ACTIVITY: Print out the entire listing verbatim.

*** Block opens ***

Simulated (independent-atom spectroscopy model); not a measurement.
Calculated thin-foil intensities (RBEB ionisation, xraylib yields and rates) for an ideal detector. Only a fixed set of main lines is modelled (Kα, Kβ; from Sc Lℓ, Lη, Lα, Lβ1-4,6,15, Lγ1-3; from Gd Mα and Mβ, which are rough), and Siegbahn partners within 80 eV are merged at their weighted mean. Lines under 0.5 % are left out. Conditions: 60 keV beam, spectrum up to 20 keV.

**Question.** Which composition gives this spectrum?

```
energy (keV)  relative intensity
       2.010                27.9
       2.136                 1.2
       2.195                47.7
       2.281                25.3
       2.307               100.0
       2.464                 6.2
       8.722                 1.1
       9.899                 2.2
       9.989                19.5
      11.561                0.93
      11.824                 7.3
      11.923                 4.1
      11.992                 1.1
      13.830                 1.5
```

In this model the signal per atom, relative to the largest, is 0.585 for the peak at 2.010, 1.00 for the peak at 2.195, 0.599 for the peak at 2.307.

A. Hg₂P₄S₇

*** Block closes ***

EXERCISE ANSWER:
Simulated (independent-atom spectroscopy model); not a measurement.
Calculated thin-foil intensities (RBEB ionisation, xraylib yields and rates) for an ideal detector. Only a fixed set of main lines is modelled (Kα, Kβ; from Sc Lℓ, Lη, Lα, Lβ1-4,6,15, Lγ1-3; from Gd Mα and Mβ, which are rough), and Siegbahn partners within 80 eV are merged at their weighted mean. Lines under 0.5 % are left out. Conditions: 60 keV beam, spectrum up to 20 keV.

**Question.** Which composition gives this spectrum?

```
energy (keV)  relative intensity
       2.010                27.9
       2.136                 1.2
       2.195                47.7
       2.281                25.3
       2.307               100.0
       2.464                 6.2
       8.722                 1.1
       9.899                 2.2
       9.989                19.5
      11.561                0.93
      11.824                 7.3
      11.923                 4.1
      11.992                 1.1
      13.830                 1.5
```

In this model the signal per atom, relative to the largest, is 0.585 for the peak at 2.010, 1.00 for the peak at 2.195, 0.599 for the peak at 2.307.

A. Hg₂P₄S₇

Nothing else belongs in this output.